• TASK ITEM
The answer is a stretch of the material below, returned exactly: the line containing "# Si(111) with", the line containing "Aim: core-level components, unfolded", and all lines between.

^^^^^^^^
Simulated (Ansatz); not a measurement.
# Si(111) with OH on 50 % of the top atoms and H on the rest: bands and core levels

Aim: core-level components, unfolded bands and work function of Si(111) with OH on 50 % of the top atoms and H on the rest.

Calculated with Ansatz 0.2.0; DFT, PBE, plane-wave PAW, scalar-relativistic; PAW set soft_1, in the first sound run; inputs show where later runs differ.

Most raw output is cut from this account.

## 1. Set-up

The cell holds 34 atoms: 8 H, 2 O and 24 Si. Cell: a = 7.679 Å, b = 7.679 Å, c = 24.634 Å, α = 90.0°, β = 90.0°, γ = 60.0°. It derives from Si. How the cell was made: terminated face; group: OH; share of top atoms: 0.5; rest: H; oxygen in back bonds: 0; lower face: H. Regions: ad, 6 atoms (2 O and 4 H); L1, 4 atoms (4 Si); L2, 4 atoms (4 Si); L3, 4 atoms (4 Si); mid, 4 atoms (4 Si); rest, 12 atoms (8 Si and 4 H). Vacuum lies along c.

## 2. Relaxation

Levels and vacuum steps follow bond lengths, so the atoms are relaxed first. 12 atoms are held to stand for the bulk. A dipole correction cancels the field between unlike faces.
^^^^^^^^

• SOLUTION
# Si(111) with OH on 50 % of the top atoms and H on the rest: bands and core levels

Aim: core-level components, unfolded bands and work function of Si(111) with OH on 50 % of the top atoms and H on the rest.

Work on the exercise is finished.